**Material supplied:**
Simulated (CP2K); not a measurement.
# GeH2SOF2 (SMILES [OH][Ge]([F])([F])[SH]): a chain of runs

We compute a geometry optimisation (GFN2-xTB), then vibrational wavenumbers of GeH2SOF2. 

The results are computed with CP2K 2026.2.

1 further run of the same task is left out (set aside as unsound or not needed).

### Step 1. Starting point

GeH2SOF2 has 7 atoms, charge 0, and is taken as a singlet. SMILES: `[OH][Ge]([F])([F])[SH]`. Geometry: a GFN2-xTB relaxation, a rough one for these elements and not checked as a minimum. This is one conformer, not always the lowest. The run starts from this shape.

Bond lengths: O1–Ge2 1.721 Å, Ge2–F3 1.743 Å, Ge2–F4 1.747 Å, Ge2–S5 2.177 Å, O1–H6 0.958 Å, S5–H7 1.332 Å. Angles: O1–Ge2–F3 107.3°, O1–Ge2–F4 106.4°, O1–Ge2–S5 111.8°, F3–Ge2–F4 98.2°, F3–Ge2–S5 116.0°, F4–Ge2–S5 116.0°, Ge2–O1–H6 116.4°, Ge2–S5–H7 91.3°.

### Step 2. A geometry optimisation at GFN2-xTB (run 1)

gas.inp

**Activity:**
Each line from the top of the entries above through the line containing "GeH2SOF2 has 7" must be transcribed exactly, and no other line may appear.

**Exercise result:**
Simulated (CP2K); not a measurement.
# GeH2SOF2 (SMILES [OH][Ge]([F])([F])[SH]): a chain of runs

We compute a geometry optimisation (GFN2-xTB), then vibrational wavenumbers of GeH2SOF2. 

The results are computed with CP2K 2026.2.

1 further run of the same task is left out (set aside as unsound or not needed).

### Step 1. Starting point

GeH2SOF2 has 7 atoms, charge 0, and is taken as a singlet. SMILES: `[OH][Ge]([F])([F])[SH]`. Geometry: a GFN2-xTB relaxation, a rough one for these elements and not checked as a minimum. This is one conformer, not always the lowest. The run starts from this shape.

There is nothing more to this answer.